### Activity
In the records below, find the line with "Aim: how closely" and the line with "Level of this"; return exactly those lines and every line between them.

(Supplied data)

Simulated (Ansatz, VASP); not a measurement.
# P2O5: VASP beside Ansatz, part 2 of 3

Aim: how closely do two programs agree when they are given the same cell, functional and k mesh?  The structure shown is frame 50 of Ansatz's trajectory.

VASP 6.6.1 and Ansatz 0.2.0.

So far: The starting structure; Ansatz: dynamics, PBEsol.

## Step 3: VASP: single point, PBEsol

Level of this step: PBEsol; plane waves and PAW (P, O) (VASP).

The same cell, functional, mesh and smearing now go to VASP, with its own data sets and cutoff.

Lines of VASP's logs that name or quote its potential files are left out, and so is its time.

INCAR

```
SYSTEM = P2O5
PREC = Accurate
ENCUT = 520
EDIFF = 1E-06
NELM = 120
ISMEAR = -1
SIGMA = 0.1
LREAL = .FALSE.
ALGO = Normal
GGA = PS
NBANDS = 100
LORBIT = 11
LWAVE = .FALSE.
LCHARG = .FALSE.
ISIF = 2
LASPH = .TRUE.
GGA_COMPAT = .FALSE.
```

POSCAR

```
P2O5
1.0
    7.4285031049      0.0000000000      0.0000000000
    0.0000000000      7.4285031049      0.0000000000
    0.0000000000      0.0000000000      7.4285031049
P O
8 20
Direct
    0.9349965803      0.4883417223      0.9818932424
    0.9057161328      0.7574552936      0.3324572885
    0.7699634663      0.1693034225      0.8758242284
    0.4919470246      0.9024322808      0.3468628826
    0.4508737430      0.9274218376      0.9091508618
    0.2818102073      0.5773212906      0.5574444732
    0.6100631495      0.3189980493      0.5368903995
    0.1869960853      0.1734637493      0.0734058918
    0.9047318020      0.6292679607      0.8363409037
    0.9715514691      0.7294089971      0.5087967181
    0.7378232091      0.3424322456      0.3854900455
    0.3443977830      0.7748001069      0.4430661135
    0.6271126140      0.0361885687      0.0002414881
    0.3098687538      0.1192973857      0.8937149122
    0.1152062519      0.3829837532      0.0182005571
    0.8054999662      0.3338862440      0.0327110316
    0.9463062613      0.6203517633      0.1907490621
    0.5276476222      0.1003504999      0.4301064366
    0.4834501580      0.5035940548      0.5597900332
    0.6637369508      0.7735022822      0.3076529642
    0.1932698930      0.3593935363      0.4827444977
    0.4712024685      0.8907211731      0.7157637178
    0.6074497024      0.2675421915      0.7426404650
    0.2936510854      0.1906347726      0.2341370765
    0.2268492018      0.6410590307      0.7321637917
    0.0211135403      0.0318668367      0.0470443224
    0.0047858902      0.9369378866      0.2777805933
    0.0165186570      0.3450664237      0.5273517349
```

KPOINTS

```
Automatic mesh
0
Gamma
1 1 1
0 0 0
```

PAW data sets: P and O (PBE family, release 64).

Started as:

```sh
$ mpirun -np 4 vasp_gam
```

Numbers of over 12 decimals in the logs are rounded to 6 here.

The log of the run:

(End Supplied data)

### Worked solution
Aim: how closely do two programs agree when they are given the same cell, functional and k mesh?  The structure shown is frame 50 of Ansatz's trajectory.

VASP 6.6.1 and Ansatz 0.2.0.

So far: The starting structure; Ansatz: dynamics, PBEsol.

## Step 3: VASP: single point, PBEsol

Level of this step: PBEsol; plane waves and PAW (P, O) (VASP).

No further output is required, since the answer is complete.